ASSIGNMENT
Repeat every entry exactly. Leave nothing out.

DATASET
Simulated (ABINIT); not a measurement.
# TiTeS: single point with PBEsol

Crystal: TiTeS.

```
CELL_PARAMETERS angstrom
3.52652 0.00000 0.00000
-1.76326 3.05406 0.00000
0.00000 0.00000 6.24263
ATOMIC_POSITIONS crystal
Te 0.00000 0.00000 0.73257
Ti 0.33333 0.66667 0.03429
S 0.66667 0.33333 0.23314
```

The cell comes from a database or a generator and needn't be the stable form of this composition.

ANSWER BOX
Simulated (ABINIT); not a measurement.
# TiTeS: single point with PBEsol

Crystal: TiTeS.

```
CELL_PARAMETERS angstrom
3.52652 0.00000 0.00000
-1.76326 3.05406 0.00000
0.00000 0.00000 6.24263
ATOMIC_POSITIONS crystal
Te 0.00000 0.00000 0.73257
Ti 0.33333 0.66667 0.03429
S 0.66667 0.33333 0.23314
```

The cell comes from a database or a generator and needn't be the stable form of this composition.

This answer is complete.